Range to reproduce from the entries below: the line with "# GaC₃NH₁₂ seen with X-rays and with neutrons", the line with "GaC₃NH₁₂ in the", and every line in between. Give them exactly and give nothing else.

*****
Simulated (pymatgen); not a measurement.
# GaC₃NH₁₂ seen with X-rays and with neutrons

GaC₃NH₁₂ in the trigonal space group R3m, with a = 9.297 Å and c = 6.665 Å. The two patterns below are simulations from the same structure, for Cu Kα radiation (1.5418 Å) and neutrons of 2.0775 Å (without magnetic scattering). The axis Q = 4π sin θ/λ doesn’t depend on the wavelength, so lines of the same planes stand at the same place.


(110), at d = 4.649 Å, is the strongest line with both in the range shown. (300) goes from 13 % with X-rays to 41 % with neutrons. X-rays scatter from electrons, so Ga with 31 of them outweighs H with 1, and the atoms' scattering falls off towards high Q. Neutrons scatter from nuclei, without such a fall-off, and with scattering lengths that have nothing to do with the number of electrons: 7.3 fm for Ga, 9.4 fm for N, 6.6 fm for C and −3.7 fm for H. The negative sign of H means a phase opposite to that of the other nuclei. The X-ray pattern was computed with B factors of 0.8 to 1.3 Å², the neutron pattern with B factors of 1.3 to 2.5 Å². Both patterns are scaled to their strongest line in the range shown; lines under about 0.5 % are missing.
*****

*Answer box:*
# GaC₃NH₁₂ seen with X-rays and with neutrons

GaC₃NH₁₂ in the trigonal space group R3m, with a = 9.297 Å and c = 6.665 Å. The two patterns below are simulations from the same structure, for Cu Kα radiation (1.5418 Å) and neutrons of 2.0775 Å (without magnetic scattering). The axis Q = 4π sin θ/λ doesn’t depend on the wavelength, so lines of the same planes stand at the same place.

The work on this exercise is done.